**Work order**
Please reproduce exactly the lines from the start of the records through the one containing "Question: What do", and nothing more.

**Supplied records**
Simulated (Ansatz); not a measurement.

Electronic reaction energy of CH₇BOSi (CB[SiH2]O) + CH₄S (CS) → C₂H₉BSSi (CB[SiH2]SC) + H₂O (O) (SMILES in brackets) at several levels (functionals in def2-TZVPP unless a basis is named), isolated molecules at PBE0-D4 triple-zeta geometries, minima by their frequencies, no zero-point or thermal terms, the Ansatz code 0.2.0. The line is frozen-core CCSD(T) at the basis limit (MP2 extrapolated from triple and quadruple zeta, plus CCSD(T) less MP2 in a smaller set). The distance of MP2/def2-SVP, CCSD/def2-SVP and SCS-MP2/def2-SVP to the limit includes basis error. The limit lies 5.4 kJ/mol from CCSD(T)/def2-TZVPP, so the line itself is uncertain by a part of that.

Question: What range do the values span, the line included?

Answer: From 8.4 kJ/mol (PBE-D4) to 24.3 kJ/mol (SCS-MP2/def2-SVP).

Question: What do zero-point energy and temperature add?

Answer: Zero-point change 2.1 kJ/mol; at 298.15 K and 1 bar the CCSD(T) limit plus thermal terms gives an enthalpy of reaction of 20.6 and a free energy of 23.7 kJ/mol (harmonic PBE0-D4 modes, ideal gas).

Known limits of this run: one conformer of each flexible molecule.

**Answer space**
Simulated (Ansatz); not a measurement.

Electronic reaction energy of CH₇BOSi (CB[SiH2]O) + CH₄S (CS) → C₂H₉BSSi (CB[SiH2]SC) + H₂O (O) (SMILES in brackets) at several levels (functionals in def2-TZVPP unless a basis is named), isolated molecules at PBE0-D4 triple-zeta geometries, minima by their frequencies, no zero-point or thermal terms, the Ansatz code 0.2.0. The line is frozen-core CCSD(T) at the basis limit (MP2 extrapolated from triple and quadruple zeta, plus CCSD(T) less MP2 in a smaller set). The distance of MP2/def2-SVP, CCSD/def2-SVP and SCS-MP2/def2-SVP to the limit includes basis error. The limit lies 5.4 kJ/mol from CCSD(T)/def2-TZVPP, so the line itself is uncertain by a part of that.

Question: What range do the values span, the line included?

Answer: From 8.4 kJ/mol (PBE-D4) to 24.3 kJ/mol (SCS-MP2/def2-SVP).

Question: What do zero-point energy and temperature add?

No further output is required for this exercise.